Repeat the lines from the line with "13 gas-phase structures" to the line with "A: Calculated order" in the listing below, keeping both end lines and adding nothing.

────────────────────────────────────────
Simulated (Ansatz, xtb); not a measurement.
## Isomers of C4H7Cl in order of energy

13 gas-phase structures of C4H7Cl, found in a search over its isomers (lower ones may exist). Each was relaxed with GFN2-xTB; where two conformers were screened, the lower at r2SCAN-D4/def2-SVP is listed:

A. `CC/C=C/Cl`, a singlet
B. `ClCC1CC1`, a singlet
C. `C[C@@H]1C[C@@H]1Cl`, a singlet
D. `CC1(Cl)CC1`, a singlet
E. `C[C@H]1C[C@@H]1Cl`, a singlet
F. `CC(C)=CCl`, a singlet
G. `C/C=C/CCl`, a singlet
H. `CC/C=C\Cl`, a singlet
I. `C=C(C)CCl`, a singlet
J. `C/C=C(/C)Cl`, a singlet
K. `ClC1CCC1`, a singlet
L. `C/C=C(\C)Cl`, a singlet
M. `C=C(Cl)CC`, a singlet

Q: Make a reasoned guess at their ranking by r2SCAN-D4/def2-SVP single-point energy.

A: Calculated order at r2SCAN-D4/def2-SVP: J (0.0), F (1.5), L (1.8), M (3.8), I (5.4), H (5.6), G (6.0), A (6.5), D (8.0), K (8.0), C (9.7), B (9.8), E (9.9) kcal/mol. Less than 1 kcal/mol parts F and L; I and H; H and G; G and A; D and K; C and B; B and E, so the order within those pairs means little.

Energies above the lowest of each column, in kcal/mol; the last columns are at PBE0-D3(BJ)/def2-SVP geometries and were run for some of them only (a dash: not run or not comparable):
────────────────────────────────────────

> [Written answer]
13 gas-phase structures of C4H7Cl, found in a search over its isomers (lower ones may exist). Each was relaxed with GFN2-xTB; where two conformers were screened, the lower at r2SCAN-D4/def2-SVP is listed:

A. `CC/C=C/Cl`, a singlet
B. `ClCC1CC1`, a singlet
C. `C[C@@H]1C[C@@H]1Cl`, a singlet
D. `CC1(Cl)CC1`, a singlet
E. `C[C@H]1C[C@@H]1Cl`, a singlet
F. `CC(C)=CCl`, a singlet
G. `C/C=C/CCl`, a singlet
H. `CC/C=C\Cl`, a singlet
I. `C=C(C)CCl`, a singlet
J. `C/C=C(/C)Cl`, a singlet
K. `ClC1CCC1`, a singlet
L. `C/C=C(\C)Cl`, a singlet
M. `C=C(Cl)CC`, a singlet

Q: Make a reasoned guess at their ranking by r2SCAN-D4/def2-SVP single-point energy.

A: Calculated order at r2SCAN-D4/def2-SVP: J (0.0), F (1.5), L (1.8), M (3.8), I (5.4), H (5.6), G (6.0), A (6.5), D (8.0), K (8.0), C (9.7), B (9.8), E (9.9) kcal/mol. Less than 1 kcal/mol parts F and L; I and H; H and G; G and A; D and K; C and B; B and E, so the order within those pairs means little.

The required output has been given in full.